### Assignment:
Below are records that must be duplicated exactly.

### The data:
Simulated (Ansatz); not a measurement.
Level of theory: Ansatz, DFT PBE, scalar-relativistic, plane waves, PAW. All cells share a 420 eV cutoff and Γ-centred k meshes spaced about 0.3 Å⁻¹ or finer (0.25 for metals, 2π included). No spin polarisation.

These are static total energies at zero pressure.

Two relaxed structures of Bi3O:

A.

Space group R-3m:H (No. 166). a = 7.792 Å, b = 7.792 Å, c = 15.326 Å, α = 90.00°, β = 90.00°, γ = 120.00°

### Problem solution:
Simulated (Ansatz); not a measurement.
Level of theory: Ansatz, DFT PBE, scalar-relativistic, plane waves, PAW. All cells share a 420 eV cutoff and Γ-centred k meshes spaced about 0.3 Å⁻¹ or finer (0.25 for metals, 2π included). No spin polarisation.

These are static total energies at zero pressure.

Two relaxed structures of Bi3O:

A.

Space group R-3m:H (No. 166). a = 7.792 Å, b = 7.792 Å, c = 15.326 Å, α = 90.00°, β = 90.00°, γ = 120.00°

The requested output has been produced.